Extracted entries:
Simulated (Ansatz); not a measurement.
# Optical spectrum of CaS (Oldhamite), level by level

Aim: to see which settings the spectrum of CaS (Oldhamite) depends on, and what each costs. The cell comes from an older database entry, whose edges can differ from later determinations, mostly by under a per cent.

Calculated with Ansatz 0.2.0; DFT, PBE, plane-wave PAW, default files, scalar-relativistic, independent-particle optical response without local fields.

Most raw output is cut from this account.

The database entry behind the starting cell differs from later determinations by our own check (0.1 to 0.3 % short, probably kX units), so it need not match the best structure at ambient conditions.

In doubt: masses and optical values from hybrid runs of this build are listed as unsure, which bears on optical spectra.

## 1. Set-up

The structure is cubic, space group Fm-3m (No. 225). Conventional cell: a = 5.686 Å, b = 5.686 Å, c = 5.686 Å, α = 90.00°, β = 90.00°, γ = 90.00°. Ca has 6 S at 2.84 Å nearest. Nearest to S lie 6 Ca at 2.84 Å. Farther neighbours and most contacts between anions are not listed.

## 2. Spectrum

Task item:
Every record is to be repeated exactly as it stands above.

Answer section:
Simulated (Ansatz); not a measurement.
# Optical spectrum of CaS (Oldhamite), level by level

Aim: to see which settings the spectrum of CaS (Oldhamite) depends on, and what each costs. The cell comes from an older database entry, whose edges can differ from later determinations, mostly by under a per cent.

Calculated with Ansatz 0.2.0; DFT, PBE, plane-wave PAW, default files, scalar-relativistic, independent-particle optical response without local fields.

Most raw output is cut from this account.

The database entry behind the starting cell differs from later determinations by our own check (0.1 to 0.3 % short, probably kX units), so it need not match the best structure at ambient conditions.

In doubt: masses and optical values from hybrid runs of this build are listed as unsure, which bears on optical spectra.

## 1. Set-up

The structure is cubic, space group Fm-3m (No. 225). Conventional cell: a = 5.686 Å, b = 5.686 Å, c = 5.686 Å, α = 90.00°, β = 90.00°, γ = 90.00°. Ca has 6 S at 2.84 Å nearest. Nearest to S lie 6 Ca at 2.84 Å. Farther neighbours and most contacts between anions are not listed.

## 2. Spectrum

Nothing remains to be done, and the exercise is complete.